▶ [Brief] Nothing but an exact copy of the listing should be given.

▶ [Data excerpts]
******

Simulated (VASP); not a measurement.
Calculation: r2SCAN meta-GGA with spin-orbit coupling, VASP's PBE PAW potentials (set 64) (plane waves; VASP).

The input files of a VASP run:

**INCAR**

******

▶ [Answer box]
Simulated (VASP); not a measurement.
Calculation: r2SCAN meta-GGA with spin-orbit coupling, VASP's PBE PAW potentials (set 64) (plane waves; VASP).

The input files of a VASP run:

**INCAR**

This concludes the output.